============================================================

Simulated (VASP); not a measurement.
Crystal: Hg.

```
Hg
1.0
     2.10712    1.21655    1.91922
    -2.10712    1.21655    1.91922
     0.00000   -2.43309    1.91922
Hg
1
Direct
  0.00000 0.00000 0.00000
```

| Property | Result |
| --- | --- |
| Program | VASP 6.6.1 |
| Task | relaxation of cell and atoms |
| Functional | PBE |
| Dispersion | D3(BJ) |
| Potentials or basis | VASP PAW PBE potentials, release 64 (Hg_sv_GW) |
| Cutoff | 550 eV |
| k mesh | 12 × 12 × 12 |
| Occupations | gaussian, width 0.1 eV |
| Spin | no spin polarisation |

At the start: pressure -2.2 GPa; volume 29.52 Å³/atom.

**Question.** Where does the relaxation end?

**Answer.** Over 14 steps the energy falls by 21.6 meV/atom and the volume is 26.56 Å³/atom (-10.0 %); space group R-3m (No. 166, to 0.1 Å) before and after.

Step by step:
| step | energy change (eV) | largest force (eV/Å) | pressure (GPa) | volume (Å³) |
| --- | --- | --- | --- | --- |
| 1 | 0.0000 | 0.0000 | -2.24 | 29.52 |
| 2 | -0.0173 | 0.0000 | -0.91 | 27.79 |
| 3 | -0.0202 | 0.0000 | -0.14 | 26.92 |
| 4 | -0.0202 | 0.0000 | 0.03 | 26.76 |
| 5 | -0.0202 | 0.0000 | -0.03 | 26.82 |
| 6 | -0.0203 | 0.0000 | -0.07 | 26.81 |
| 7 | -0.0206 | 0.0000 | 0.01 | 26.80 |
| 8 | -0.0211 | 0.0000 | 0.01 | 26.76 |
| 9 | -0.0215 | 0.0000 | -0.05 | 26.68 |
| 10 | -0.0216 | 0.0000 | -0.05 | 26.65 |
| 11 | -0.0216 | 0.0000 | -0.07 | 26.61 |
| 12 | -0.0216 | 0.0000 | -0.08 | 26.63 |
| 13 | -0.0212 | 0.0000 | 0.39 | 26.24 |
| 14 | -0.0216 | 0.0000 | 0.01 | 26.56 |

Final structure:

============================================================

→ EXERCISE
The lines needed run from the first line of the data through the line containing "-0.14 | 26.92 |"; give them again exactly and nothing else.

→ EXPECTED ANSWER
Simulated (VASP); not a measurement.
Crystal: Hg.

```
Hg
1.0
     2.10712    1.21655    1.91922
    -2.10712    1.21655    1.91922
     0.00000   -2.43309    1.91922
Hg
1
Direct
  0.00000 0.00000 0.00000
```

| Property | Result |
| --- | --- |
| Program | VASP 6.6.1 |
| Task | relaxation of cell and atoms |
| Functional | PBE |
| Dispersion | D3(BJ) |
| Potentials or basis | VASP PAW PBE potentials, release 64 (Hg_sv_GW) |
| Cutoff | 550 eV |
| k mesh | 12 × 12 × 12 |
| Occupations | gaussian, width 0.1 eV |
| Spin | no spin polarisation |

At the start: pressure -2.2 GPa; volume 29.52 Å³/atom.

**Question.** Where does the relaxation end?

**Answer.** Over 14 steps the energy falls by 21.6 meV/atom and the volume is 26.56 Å³/atom (-10.0 %); space group R-3m (No. 166, to 0.1 Å) before and after.

Step by step:
| step | energy change (eV) | largest force (eV/Å) | pressure (GPa) | volume (Å³) |
| --- | --- | --- | --- | --- |
| 1 | 0.0000 | 0.0000 | -2.24 | 29.52 |
| 2 | -0.0173 | 0.0000 | -0.91 | 27.79 |
| 3 | -0.0202 | 0.0000 | -0.14 | 26.92 |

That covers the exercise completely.